[PROVIDED MATERIAL Boundary: Start]

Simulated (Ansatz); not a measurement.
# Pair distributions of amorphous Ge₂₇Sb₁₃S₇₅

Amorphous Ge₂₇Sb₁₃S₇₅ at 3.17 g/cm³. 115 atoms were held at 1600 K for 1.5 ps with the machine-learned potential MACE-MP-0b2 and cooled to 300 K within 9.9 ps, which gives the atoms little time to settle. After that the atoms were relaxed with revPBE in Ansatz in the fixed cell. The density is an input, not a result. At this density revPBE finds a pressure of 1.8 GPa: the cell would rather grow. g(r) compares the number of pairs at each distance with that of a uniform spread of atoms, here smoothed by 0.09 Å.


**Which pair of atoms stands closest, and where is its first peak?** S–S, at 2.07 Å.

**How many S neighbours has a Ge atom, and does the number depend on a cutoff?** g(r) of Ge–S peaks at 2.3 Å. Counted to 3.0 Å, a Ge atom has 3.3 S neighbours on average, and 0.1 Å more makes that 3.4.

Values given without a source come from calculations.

[PROVIDED MATERIAL Boundary: End]

> _WORK ITEM_: From the listing above, return the lines starting at the one with "S–S, at 2.07 Å." and ending at the one with "makes that 3.4.", both kept, exactly as they appear and nothing more.

> _WRITTEN REPLY_:
**Which pair of atoms stands closest, and where is its first peak?** S–S, at 2.07 Å.

**How many S neighbours has a Ge atom, and does the number depend on a cutoff?** g(r) of Ge–S peaks at 2.3 Å. Counted to 3.0 Å, a Ge atom has 3.3 S neighbours on average, and 0.1 Å more makes that 3.4.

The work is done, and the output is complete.